---------- GIVEN ENTRIES

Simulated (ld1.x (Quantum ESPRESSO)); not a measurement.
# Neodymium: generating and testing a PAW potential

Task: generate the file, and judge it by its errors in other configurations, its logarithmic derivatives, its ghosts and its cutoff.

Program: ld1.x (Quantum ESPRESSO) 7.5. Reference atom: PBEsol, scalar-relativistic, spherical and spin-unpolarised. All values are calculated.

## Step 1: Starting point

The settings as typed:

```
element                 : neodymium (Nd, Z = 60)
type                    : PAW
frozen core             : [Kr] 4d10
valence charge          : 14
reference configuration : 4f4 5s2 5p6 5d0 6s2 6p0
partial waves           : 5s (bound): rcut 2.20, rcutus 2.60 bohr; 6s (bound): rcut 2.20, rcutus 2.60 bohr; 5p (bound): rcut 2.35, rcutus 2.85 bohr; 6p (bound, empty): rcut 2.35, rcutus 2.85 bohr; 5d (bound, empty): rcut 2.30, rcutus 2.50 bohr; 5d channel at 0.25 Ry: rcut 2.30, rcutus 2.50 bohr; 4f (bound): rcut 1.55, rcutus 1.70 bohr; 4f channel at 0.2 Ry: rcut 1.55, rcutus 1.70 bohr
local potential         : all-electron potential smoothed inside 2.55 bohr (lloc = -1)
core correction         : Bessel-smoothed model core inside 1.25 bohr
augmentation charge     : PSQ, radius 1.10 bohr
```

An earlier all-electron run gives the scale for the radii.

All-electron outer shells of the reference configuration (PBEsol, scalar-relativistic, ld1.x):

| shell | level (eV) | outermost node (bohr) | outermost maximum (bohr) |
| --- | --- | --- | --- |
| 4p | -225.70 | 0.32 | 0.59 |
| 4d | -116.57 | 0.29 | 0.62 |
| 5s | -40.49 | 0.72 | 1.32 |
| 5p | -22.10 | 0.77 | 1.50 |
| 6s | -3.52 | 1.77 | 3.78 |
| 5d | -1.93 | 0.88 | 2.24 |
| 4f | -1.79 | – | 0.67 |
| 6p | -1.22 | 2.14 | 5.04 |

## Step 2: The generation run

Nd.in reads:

--------------------

### WORK ORDER
Start at the first line of the data above. Stop after the line containing "Task: generate the", reproducing each line exactly and adding nothing.

### SOLUTION
Simulated (ld1.x (Quantum ESPRESSO)); not a measurement.
# Neodymium: generating and testing a PAW potential

Task: generate the file, and judge it by its errors in other configurations, its logarithmic derivatives, its ghosts and its cutoff.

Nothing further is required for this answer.